> [RECORD EXTRACTS]:
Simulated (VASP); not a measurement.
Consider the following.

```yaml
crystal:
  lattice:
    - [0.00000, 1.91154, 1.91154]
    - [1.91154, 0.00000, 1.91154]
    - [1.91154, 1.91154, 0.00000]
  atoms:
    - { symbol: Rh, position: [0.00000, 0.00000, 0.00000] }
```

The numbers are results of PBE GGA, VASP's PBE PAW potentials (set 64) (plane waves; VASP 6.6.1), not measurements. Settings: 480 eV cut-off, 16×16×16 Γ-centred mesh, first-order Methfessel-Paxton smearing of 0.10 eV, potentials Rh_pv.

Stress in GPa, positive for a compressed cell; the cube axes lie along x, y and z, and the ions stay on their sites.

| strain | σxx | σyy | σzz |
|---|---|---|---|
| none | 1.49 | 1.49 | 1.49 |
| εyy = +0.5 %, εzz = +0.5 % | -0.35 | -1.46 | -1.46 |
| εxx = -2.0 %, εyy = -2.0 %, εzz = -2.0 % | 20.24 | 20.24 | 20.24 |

> [REQUIREMENT]: Line by line, copy the data above exactly as it reads.

> [YOUR RESPONSE]:
Simulated (VASP); not a measurement.
Consider the following.

```yaml
crystal:
  lattice:
    - [0.00000, 1.91154, 1.91154]
    - [1.91154, 0.00000, 1.91154]
    - [1.91154, 1.91154, 0.00000]
  atoms:
    - { symbol: Rh, position: [0.00000, 0.00000, 0.00000] }
```

The numbers are results of PBE GGA, VASP's PBE PAW potentials (set 64) (plane waves; VASP 6.6.1), not measurements. Settings: 480 eV cut-off, 16×16×16 Γ-centred mesh, first-order Methfessel-Paxton smearing of 0.10 eV, potentials Rh_pv.

Stress in GPa, positive for a compressed cell; the cube axes lie along x, y and z, and the ions stay on their sites.

| strain | σxx | σyy | σzz |
|---|---|---|---|
| none | 1.49 | 1.49 | 1.49 |
| εyy = +0.5 %, εzz = +0.5 % | -0.35 | -1.46 | -1.46 |
| εxx = -2.0 %, εyy = -2.0 %, εzz = -2.0 % | 20.24 | 20.24 | 20.24 |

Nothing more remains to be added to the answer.